== Excerpted data ==
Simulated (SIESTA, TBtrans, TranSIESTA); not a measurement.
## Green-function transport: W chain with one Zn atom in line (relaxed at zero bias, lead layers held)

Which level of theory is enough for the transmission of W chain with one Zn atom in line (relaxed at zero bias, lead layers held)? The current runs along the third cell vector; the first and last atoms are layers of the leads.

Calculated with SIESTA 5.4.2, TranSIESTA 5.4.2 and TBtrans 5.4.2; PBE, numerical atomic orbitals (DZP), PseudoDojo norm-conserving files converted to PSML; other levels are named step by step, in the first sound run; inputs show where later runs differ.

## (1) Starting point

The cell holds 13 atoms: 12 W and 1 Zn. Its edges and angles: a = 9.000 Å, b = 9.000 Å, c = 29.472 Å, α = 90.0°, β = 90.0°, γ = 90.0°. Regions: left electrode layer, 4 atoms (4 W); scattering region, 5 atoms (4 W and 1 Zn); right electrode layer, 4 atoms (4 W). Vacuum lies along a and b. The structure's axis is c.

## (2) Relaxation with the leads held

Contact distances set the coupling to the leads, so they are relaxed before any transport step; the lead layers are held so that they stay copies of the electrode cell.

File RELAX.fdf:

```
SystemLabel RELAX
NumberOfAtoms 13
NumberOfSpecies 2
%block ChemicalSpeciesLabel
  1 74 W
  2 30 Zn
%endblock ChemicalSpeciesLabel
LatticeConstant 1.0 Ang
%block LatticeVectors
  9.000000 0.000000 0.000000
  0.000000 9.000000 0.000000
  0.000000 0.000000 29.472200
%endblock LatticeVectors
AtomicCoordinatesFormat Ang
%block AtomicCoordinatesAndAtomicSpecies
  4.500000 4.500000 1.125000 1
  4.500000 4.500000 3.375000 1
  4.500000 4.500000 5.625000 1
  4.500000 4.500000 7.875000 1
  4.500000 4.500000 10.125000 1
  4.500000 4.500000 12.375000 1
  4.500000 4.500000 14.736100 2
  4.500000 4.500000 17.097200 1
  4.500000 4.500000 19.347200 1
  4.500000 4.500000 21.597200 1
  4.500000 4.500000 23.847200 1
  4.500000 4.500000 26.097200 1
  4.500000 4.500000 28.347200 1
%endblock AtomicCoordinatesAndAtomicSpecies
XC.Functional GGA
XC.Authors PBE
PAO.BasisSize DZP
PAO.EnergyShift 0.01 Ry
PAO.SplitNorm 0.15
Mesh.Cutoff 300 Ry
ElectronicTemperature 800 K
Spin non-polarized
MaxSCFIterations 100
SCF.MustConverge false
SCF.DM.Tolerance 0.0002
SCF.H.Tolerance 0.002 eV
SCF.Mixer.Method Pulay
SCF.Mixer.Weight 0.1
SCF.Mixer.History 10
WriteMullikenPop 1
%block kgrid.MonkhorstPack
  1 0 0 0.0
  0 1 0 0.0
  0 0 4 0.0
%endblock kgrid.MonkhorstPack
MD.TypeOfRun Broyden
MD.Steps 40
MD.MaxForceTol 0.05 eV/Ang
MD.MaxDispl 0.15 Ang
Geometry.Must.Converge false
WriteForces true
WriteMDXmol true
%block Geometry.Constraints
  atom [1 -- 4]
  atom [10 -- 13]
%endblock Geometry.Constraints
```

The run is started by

== Work order ==
Please transcribe the data above without changes, from its first line to its "## (1) Starting point" line, and leave out anything past that.

== Task result ==
Simulated (SIESTA, TBtrans, TranSIESTA); not a measurement.
## Green-function transport: W chain with one Zn atom in line (relaxed at zero bias, lead layers held)

Which level of theory is enough for the transmission of W chain with one Zn atom in line (relaxed at zero bias, lead layers held)? The current runs along the third cell vector; the first and last atoms are layers of the leads.

Calculated with SIESTA 5.4.2, TranSIESTA 5.4.2 and TBtrans 5.4.2; PBE, numerical atomic orbitals (DZP), PseudoDojo norm-conserving files converted to PSML; other levels are named step by step, in the first sound run; inputs show where later runs differ.

## (1) Starting point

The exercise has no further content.